• [Exercise]: What you write should be an exact copy of the material, from its first line through the line containing "- highest Γ mode, no LO–TO term (cm⁻¹) = 405".

• [Records shown]:
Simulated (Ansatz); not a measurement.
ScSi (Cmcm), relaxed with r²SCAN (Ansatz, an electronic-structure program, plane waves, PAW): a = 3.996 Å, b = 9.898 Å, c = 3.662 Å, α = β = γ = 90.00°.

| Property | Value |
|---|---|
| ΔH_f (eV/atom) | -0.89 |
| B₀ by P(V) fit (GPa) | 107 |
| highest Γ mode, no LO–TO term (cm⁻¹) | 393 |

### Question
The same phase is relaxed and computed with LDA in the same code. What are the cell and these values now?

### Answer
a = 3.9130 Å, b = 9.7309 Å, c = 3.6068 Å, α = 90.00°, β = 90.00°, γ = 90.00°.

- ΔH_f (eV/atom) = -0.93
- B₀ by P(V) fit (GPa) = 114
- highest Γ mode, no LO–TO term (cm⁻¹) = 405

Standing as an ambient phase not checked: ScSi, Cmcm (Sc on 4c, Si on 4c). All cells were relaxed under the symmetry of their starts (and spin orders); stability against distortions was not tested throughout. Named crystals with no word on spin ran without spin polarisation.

• [Response area]:
Simulated (Ansatz); not a measurement.
ScSi (Cmcm), relaxed with r²SCAN (Ansatz, an electronic-structure program, plane waves, PAW): a = 3.996 Å, b = 9.898 Å, c = 3.662 Å, α = β = γ = 90.00°.

| Property | Value |
|---|---|
| ΔH_f (eV/atom) | -0.89 |
| B₀ by P(V) fit (GPa) | 107 |
| highest Γ mode, no LO–TO term (cm⁻¹) | 393 |

### Question
The same phase is relaxed and computed with LDA in the same code. What are the cell and these values now?

### Answer
a = 3.9130 Å, b = 9.7309 Å, c = 3.6068 Å, α = 90.00°, β = 90.00°, γ = 90.00°.

- ΔH_f (eV/atom) = -0.93
- B₀ by P(V) fit (GPa) = 114
- highest Γ mode, no LO–TO term (cm⁻¹) = 405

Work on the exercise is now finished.